Task item = Please write back every entry exactly, character for character.

Segment Open

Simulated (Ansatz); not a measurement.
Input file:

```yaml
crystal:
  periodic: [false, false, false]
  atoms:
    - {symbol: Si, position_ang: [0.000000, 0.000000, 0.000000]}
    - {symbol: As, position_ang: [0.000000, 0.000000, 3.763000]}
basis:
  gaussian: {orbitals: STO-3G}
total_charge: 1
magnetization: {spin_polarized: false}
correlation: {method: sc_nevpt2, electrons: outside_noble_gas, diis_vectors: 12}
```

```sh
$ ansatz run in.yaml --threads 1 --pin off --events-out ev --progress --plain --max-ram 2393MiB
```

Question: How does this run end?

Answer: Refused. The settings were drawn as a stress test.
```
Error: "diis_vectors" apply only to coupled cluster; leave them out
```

Segment Closed

Answer area =
Simulated (Ansatz); not a measurement.
Input file:

```yaml
crystal:
  periodic: [false, false, false]
  atoms:
    - {symbol: Si, position_ang: [0.000000, 0.000000, 0.000000]}
    - {symbol: As, position_ang: [0.000000, 0.000000, 3.763000]}
basis:
  gaussian: {orbitals: STO-3G}
total_charge: 1
magnetization: {spin_polarized: false}
correlation: {method: sc_nevpt2, electrons: outside_noble_gas, diis_vectors: 12}
```

```sh
$ ansatz run in.yaml --threads 1 --pin off --events-out ev --progress --plain --max-ram 2393MiB
```

Question: How does this run end?

Answer: Refused. The settings were drawn as a stress test.
```
Error: "diis_vectors" apply only to coupled cluster; leave them out
```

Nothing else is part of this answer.